MATERIAL SUPPLIED -
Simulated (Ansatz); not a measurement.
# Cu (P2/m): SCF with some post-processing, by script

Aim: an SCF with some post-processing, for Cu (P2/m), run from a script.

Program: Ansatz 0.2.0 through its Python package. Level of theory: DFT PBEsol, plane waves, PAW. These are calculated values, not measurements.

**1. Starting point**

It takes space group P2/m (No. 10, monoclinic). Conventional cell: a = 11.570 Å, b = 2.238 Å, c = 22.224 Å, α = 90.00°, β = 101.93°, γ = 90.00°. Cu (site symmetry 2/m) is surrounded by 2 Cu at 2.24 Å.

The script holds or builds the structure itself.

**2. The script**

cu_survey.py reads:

REQUIRED ACTION -
Word for word, give back all the lines above.

TASK RESPONSE -
Simulated (Ansatz); not a measurement.
# Cu (P2/m): SCF with some post-processing, by script

Aim: an SCF with some post-processing, for Cu (P2/m), run from a script.

Program: Ansatz 0.2.0 through its Python package. Level of theory: DFT PBEsol, plane waves, PAW. These are calculated values, not measurements.

**1. Starting point**

It takes space group P2/m (No. 10, monoclinic). Conventional cell: a = 11.570 Å, b = 2.238 Å, c = 22.224 Å, α = 90.00°, β = 101.93°, γ = 90.00°. Cu (site symmetry 2/m) is surrounded by 2 Cu at 2.24 Å.

The script holds or builds the structure itself.

**2. The script**

cu_survey.py reads:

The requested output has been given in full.